-- Exercise --
Verbatim, and with nothing else, reproduce the data below from its first line through the line containing "crystal as given**".

/---
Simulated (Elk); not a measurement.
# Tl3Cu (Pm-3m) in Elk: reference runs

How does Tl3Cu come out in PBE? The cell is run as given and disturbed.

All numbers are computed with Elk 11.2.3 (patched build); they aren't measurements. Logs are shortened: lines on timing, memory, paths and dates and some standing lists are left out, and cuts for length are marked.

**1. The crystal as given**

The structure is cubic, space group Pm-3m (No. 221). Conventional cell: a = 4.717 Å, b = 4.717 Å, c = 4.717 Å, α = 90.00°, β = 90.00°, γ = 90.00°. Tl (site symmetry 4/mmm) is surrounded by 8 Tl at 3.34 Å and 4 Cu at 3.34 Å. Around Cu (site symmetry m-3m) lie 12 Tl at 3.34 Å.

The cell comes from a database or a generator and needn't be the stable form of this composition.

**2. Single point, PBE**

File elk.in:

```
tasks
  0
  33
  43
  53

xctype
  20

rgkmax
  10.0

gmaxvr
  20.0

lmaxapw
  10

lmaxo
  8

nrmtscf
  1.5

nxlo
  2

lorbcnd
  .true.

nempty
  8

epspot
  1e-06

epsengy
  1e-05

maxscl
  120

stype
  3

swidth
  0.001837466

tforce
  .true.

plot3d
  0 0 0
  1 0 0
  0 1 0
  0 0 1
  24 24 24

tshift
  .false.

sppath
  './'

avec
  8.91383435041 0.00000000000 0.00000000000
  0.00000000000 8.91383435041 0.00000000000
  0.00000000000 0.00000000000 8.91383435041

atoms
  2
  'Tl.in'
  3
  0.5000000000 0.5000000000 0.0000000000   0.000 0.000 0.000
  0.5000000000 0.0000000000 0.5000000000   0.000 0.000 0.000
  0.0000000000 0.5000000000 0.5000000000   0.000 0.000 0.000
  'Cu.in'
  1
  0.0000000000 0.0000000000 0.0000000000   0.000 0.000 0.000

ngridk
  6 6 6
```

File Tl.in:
\---

-- Response --
Simulated (Elk); not a measurement.
# Tl3Cu (Pm-3m) in Elk: reference runs

How does Tl3Cu come out in PBE? The cell is run as given and disturbed.

All numbers are computed with Elk 11.2.3 (patched build); they aren't measurements. Logs are shortened: lines on timing, memory, paths and dates and some standing lists are left out, and cuts for length are marked.

**1. The crystal as given**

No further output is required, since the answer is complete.